##### INFORMATION

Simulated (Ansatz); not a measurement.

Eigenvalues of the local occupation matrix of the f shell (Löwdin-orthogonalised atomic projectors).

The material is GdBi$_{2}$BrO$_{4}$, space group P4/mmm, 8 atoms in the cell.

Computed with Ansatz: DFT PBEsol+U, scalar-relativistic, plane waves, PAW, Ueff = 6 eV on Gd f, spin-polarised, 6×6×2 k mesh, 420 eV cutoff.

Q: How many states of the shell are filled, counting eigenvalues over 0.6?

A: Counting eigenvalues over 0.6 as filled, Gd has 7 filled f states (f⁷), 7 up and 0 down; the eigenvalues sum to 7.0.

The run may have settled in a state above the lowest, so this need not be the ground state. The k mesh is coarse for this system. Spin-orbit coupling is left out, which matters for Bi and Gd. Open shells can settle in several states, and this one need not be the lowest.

##########

Reproduce only this range: the first line of the data above through the line with "A: Counting eigenvalues", both included, exactly as written.

Simulated (Ansatz); not a measurement.

Eigenvalues of the local occupation matrix of the f shell (Löwdin-orthogonalised atomic projectors).

The material is GdBi$_{2}$BrO$_{4}$, space group P4/mmm, 8 atoms in the cell.

Computed with Ansatz: DFT PBEsol+U, scalar-relativistic, plane waves, PAW, Ueff = 6 eV on Gd f, spin-polarised, 6×6×2 k mesh, 420 eV cutoff.

Q: How many states of the shell are filled, counting eigenvalues over 0.6?

A: Counting eigenvalues over 0.6 as filled, Gd has 7 filled f states (f⁷), 7 up and 0 down; the eigenvalues sum to 7.0.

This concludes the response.